:: Assignment ::
The listing that follows should be duplicated character for character.

----- Given data -----

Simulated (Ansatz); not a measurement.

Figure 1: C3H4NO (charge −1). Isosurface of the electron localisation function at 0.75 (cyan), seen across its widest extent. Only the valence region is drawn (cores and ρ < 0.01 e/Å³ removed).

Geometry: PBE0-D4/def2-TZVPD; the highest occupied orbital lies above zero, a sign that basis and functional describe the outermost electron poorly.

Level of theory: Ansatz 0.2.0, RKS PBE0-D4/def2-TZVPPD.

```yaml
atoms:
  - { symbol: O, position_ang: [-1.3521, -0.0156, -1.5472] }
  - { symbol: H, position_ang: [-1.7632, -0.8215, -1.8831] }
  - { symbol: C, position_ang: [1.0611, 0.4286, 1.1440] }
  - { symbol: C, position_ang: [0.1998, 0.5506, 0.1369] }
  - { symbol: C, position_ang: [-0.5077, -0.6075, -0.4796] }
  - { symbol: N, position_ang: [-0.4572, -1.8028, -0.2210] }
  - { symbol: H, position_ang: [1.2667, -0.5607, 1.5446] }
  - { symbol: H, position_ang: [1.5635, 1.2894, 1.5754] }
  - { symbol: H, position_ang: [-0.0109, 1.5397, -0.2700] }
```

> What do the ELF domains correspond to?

-----

:: Task answer ::
Simulated (Ansatz); not a measurement.

Figure 1: C3H4NO (charge −1). Isosurface of the electron localisation function at 0.75 (cyan), seen across its widest extent. Only the valence region is drawn (cores and ρ < 0.01 e/Å³ removed).

Geometry: PBE0-D4/def2-TZVPD; the highest occupied orbital lies above zero, a sign that basis and functional describe the outermost electron poorly.

Level of theory: Ansatz 0.2.0, RKS PBE0-D4/def2-TZVPPD.

```yaml
atoms:
  - { symbol: O, position_ang: [-1.3521, -0.0156, -1.5472] }
  - { symbol: H, position_ang: [-1.7632, -0.8215, -1.8831] }
  - { symbol: C, position_ang: [1.0611, 0.4286, 1.1440] }
  - { symbol: C, position_ang: [0.1998, 0.5506, 0.1369] }
  - { symbol: C, position_ang: [-0.5077, -0.6075, -0.4796] }
  - { symbol: N, position_ang: [-0.4572, -1.8028, -0.2210] }
  - { symbol: H, position_ang: [1.2667, -0.5607, 1.5446] }
  - { symbol: H, position_ang: [1.5635, 1.2894, 1.5754] }
  - { symbol: H, position_ang: [-0.0109, 1.5397, -0.2700] }
```

> What do the ELF domains correspond to?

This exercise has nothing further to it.